■ ACTIVITY: Repeat the listing below exactly as given.

■ SUPPLIED MATERIAL:
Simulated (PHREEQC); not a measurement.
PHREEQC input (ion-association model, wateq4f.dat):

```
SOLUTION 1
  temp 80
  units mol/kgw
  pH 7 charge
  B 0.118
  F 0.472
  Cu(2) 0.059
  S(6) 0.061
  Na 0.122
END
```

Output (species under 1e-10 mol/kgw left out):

■ EXERCISE OUTPUT:
Simulated (PHREEQC); not a measurement.
PHREEQC input (ion-association model, wateq4f.dat):

```
SOLUTION 1
  temp 80
  units mol/kgw
  pH 7 charge
  B 0.118
  F 0.472
  Cu(2) 0.059
  S(6) 0.061
  Na 0.122
END
```

Output (species under 1e-10 mol/kgw left out):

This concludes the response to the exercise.